*Work request*
Repeat, exactly as written, the lines of the records below from the first through the line with "Ansatz 0.2.0; reference", but none past it.

[[ Data provided, beginning ]]
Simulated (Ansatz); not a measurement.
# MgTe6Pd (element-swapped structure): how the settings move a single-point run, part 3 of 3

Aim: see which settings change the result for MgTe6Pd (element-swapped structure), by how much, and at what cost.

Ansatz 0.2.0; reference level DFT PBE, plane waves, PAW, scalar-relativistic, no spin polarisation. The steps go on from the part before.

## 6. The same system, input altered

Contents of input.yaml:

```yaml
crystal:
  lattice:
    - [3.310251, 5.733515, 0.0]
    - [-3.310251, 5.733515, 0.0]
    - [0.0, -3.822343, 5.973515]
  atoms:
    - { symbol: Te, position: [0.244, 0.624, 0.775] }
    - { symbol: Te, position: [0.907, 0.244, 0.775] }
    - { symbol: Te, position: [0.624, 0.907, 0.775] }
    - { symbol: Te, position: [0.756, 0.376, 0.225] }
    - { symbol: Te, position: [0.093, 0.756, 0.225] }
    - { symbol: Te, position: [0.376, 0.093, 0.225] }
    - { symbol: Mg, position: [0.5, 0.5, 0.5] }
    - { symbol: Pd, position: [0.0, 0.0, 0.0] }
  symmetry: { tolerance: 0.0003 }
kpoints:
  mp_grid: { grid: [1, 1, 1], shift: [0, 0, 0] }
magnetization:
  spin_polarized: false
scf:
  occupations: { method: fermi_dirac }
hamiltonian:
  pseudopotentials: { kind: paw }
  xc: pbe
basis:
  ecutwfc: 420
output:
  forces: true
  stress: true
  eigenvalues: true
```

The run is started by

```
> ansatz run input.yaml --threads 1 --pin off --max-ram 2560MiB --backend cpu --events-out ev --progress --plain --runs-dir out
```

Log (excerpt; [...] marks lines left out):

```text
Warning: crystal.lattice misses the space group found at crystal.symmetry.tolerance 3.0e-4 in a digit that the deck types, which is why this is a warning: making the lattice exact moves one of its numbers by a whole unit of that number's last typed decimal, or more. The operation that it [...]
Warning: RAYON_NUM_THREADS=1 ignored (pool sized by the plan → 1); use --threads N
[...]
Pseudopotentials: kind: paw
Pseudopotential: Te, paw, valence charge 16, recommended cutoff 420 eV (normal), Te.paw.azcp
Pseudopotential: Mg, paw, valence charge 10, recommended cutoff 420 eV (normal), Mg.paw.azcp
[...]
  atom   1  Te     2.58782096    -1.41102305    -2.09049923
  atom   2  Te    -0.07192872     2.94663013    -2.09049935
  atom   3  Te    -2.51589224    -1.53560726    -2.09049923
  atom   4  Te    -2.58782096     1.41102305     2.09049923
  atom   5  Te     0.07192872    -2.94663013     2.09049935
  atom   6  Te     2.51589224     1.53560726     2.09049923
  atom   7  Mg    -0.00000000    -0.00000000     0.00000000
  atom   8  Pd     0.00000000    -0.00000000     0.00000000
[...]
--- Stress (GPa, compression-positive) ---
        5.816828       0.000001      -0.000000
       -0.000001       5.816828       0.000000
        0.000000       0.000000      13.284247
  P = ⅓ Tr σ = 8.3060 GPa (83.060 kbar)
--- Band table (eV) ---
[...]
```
[[ Data provided, end ]]

*Written answer*
Simulated (Ansatz); not a measurement.
# MgTe6Pd (element-swapped structure): how the settings move a single-point run, part 3 of 3

Aim: see which settings change the result for MgTe6Pd (element-swapped structure), by how much, and at what cost.

Ansatz 0.2.0; reference level DFT PBE, plane waves, PAW, scalar-relativistic, no spin polarisation. The steps go on from the part before.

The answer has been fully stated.